# Work request
Please output every entry below precisely as written.

# Material supplied
=====
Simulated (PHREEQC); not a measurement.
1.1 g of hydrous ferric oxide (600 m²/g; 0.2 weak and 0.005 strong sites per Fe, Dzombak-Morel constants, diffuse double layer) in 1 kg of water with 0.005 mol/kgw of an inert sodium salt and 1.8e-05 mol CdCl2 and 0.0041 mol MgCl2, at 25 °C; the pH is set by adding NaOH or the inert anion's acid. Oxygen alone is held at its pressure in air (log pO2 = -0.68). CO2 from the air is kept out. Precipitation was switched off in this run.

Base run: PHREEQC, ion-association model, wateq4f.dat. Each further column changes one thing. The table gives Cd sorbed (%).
=====

# Answer space
Simulated (PHREEQC); not a measurement.
1.1 g of hydrous ferric oxide (600 m²/g; 0.2 weak and 0.005 strong sites per Fe, Dzombak-Morel constants, diffuse double layer) in 1 kg of water with 0.005 mol/kgw of an inert sodium salt and 1.8e-05 mol CdCl2 and 0.0041 mol MgCl2, at 25 °C; the pH is set by adding NaOH or the inert anion's acid. Oxygen alone is held at its pressure in air (log pO2 = -0.68). CO2 from the air is kept out. Precipitation was switched off in this run.

Base run: PHREEQC, ion-association model, wateq4f.dat. Each further column changes one thing. The table gives Cd sorbed (%).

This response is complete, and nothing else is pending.